Give back the full listing exactly as written.

INFORMATION GIVEN ::
=== Begin Enclosure ===

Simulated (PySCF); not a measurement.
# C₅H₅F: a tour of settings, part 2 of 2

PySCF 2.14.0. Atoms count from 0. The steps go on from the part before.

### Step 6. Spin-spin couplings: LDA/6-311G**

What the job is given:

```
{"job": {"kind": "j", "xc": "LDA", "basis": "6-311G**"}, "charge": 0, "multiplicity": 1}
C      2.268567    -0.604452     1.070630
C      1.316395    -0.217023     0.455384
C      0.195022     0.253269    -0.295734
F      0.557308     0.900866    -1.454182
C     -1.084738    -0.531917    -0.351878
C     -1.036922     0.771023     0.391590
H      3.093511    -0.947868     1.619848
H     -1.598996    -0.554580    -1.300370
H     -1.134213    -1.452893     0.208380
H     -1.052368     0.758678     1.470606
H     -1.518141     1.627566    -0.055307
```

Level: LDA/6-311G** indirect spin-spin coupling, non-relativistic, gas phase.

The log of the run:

=== End Enclosure ===

ANSWER SPACE ::
Simulated (PySCF); not a measurement.
# C₅H₅F: a tour of settings, part 2 of 2

PySCF 2.14.0. Atoms count from 0. The steps go on from the part before.

### Step 6. Spin-spin couplings: LDA/6-311G**

What the job is given:

```
{"job": {"kind": "j", "xc": "LDA", "basis": "6-311G**"}, "charge": 0, "multiplicity": 1}
C      2.268567    -0.604452     1.070630
C      1.316395    -0.217023     0.455384
C      0.195022     0.253269    -0.295734
F      0.557308     0.900866    -1.454182
C     -1.084738    -0.531917    -0.351878
C     -1.036922     0.771023     0.391590
H      3.093511    -0.947868     1.619848
H     -1.598996    -0.554580    -1.300370
H     -1.134213    -1.452893     0.208380
H     -1.052368     0.758678     1.470606
H     -1.518141     1.627566    -0.055307
```

Level: LDA/6-311G** indirect spin-spin coupling, non-relativistic, gas phase.

The log of the run:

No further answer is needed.